* _WORK REQUEST_
Up to and including the line containing "## 4. The neutral defect", retype each line of the listing below exactly, beginning with the first.

EXCERPTED DATA START
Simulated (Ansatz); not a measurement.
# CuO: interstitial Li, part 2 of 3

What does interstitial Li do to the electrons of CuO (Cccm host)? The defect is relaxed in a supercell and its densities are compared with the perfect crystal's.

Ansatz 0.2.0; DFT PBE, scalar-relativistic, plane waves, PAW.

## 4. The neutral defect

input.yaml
EXCERPTED DATA END

* _PROBLEM SOLUTION_
Simulated (Ansatz); not a measurement.
# CuO: interstitial Li, part 2 of 3

What does interstitial Li do to the electrons of CuO (Cccm host)? The defect is relaxed in a supercell and its densities are compared with the perfect crystal's.

Ansatz 0.2.0; DFT PBE, scalar-relativistic, plane waves, PAW.

## 4. The neutral defect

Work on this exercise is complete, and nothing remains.